START Data to examine

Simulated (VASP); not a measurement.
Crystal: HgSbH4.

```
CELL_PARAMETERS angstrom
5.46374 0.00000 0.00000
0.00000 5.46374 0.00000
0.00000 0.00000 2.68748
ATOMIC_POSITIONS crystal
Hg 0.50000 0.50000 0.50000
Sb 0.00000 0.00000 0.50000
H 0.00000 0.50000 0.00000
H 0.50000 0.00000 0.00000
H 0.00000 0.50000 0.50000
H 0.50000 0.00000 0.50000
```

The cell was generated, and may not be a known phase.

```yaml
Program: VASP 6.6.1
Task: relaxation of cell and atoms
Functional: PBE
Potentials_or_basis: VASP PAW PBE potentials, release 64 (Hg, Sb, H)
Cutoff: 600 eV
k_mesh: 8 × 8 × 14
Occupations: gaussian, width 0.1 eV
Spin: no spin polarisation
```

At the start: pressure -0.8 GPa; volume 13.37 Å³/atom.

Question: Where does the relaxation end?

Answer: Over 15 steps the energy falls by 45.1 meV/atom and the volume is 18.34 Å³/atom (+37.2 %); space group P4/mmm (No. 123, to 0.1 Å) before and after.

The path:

END Data to examine

Beginning at the line with "Question: Where does the relaxation end?" and ending at the line with "Answer: Over 15", reproduce each line of the data above exactly, and add no other lines.

# Task answer
Question: Where does the relaxation end?

Answer: Over 15 steps the energy falls by 45.1 meV/atom and the volume is 18.34 Å³/atom (+37.2 %); space group P4/mmm (No. 123, to 0.1 Å) before and after.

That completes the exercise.